> Assignment
Every line from the beginning of the records below up to the one holding "Caveat: the cell" should be quoted exactly; leave out the rest.

+ + + + +

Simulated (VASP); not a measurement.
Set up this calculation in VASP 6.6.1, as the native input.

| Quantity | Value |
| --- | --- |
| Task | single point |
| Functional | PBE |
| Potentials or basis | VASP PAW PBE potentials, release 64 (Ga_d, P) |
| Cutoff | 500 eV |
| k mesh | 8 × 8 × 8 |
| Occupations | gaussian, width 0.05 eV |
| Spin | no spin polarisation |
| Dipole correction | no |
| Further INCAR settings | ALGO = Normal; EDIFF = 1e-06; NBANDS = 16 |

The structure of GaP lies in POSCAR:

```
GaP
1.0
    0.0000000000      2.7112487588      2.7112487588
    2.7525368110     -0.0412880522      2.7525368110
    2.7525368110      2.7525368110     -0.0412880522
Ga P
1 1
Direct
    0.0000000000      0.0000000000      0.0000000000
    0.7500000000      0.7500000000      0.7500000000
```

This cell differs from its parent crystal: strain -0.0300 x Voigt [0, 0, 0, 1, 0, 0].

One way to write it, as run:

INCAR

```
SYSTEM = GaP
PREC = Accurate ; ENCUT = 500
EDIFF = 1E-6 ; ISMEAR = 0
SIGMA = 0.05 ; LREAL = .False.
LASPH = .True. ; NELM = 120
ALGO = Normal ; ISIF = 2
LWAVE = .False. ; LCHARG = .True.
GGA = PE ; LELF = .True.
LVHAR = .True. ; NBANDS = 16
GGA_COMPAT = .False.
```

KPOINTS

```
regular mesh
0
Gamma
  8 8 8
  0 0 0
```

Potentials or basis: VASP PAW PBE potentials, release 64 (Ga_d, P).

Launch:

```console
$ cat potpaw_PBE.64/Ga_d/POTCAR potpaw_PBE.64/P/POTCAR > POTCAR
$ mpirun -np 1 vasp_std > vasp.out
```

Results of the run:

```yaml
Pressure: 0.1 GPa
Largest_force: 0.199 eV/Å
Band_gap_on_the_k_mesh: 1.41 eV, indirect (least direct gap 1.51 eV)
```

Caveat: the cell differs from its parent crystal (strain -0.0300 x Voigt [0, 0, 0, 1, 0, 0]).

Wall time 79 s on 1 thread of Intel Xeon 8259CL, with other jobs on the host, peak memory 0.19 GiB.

+ + + + +

> Answer box
Simulated (VASP); not a measurement.
Set up this calculation in VASP 6.6.1, as the native input.

| Quantity | Value |
| --- | --- |
| Task | single point |
| Functional | PBE |
| Potentials or basis | VASP PAW PBE potentials, release 64 (Ga_d, P) |
| Cutoff | 500 eV |
| k mesh | 8 × 8 × 8 |
| Occupations | gaussian, width 0.05 eV |
| Spin | no spin polarisation |
| Dipole correction | no |
| Further INCAR settings | ALGO = Normal; EDIFF = 1e-06; NBANDS = 16 |

The structure of GaP lies in POSCAR:

```
GaP
1.0
    0.0000000000      2.7112487588      2.7112487588
    2.7525368110     -0.0412880522      2.7525368110
    2.7525368110      2.7525368110     -0.0412880522
Ga P
1 1
Direct
    0.0000000000      0.0000000000      0.0000000000
    0.7500000000      0.7500000000      0.7500000000
```

This cell differs from its parent crystal: strain -0.0300 x Voigt [0, 0, 0, 1, 0, 0].

One way to write it, as run:

INCAR

```
SYSTEM = GaP
PREC = Accurate ; ENCUT = 500
EDIFF = 1E-6 ; ISMEAR = 0
SIGMA = 0.05 ; LREAL = .False.
LASPH = .True. ; NELM = 120
ALGO = Normal ; ISIF = 2
LWAVE = .False. ; LCHARG = .True.
GGA = PE ; LELF = .True.
LVHAR = .True. ; NBANDS = 16
GGA_COMPAT = .False.
```

KPOINTS

```
regular mesh
0
Gamma
  8 8 8
  0 0 0
```

Potentials or basis: VASP PAW PBE potentials, release 64 (Ga_d, P).

Launch:

```console
$ cat potpaw_PBE.64/Ga_d/POTCAR potpaw_PBE.64/P/POTCAR > POTCAR
$ mpirun -np 1 vasp_std > vasp.out
```

Results of the run:

```yaml
Pressure: 0.1 GPa
Largest_force: 0.199 eV/Å
Band_gap_on_the_k_mesh: 1.41 eV, indirect (least direct gap 1.51 eV)
```

Caveat: the cell differs from its parent crystal (strain -0.0300 x Voigt [0, 0, 0, 1, 0, 0]).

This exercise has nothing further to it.